# [Brief]
Copy down the listing below exactly, please, including every line.

Dataset extract: Begin

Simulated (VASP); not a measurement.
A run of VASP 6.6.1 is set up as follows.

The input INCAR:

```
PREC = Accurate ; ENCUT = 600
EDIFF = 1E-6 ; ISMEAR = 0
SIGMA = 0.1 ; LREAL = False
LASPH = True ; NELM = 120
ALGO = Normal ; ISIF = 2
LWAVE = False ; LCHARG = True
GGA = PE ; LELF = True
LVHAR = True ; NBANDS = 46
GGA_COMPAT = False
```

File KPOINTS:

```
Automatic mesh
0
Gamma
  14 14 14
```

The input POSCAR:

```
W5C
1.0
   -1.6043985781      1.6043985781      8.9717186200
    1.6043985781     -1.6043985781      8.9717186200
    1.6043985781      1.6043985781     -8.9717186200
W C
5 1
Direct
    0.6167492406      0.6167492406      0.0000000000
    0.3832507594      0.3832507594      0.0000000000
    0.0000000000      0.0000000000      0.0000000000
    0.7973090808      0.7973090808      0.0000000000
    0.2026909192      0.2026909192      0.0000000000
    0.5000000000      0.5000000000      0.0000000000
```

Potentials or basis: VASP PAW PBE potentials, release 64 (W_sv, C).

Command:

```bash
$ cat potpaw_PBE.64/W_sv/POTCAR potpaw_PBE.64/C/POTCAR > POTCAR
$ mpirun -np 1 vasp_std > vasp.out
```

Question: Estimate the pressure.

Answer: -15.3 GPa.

Dataset extract: End

# [Answer box]
Simulated (VASP); not a measurement.
A run of VASP 6.6.1 is set up as follows.

The input INCAR:

```
PREC = Accurate ; ENCUT = 600
EDIFF = 1E-6 ; ISMEAR = 0
SIGMA = 0.1 ; LREAL = False
LASPH = True ; NELM = 120
ALGO = Normal ; ISIF = 2
LWAVE = False ; LCHARG = True
GGA = PE ; LELF = True
LVHAR = True ; NBANDS = 46
GGA_COMPAT = False
```

File KPOINTS:

```
Automatic mesh
0
Gamma
  14 14 14
```

The input POSCAR:

```
W5C
1.0
   -1.6043985781      1.6043985781      8.9717186200
    1.6043985781     -1.6043985781      8.9717186200
    1.6043985781      1.6043985781     -8.9717186200
W C
5 1
Direct
    0.6167492406      0.6167492406      0.0000000000
    0.3832507594      0.3832507594      0.0000000000
    0.0000000000      0.0000000000      0.0000000000
    0.7973090808      0.7973090808      0.0000000000
    0.2026909192      0.2026909192      0.0000000000
    0.5000000000      0.5000000000      0.0000000000
```

Potentials or basis: VASP PAW PBE potentials, release 64 (W_sv, C).

Command:

```bash
$ cat potpaw_PBE.64/W_sv/POTCAR potpaw_PBE.64/C/POTCAR > POTCAR
$ mpirun -np 1 vasp_std > vasp.out
```

Question: Estimate the pressure.

Answer: -15.3 GPa.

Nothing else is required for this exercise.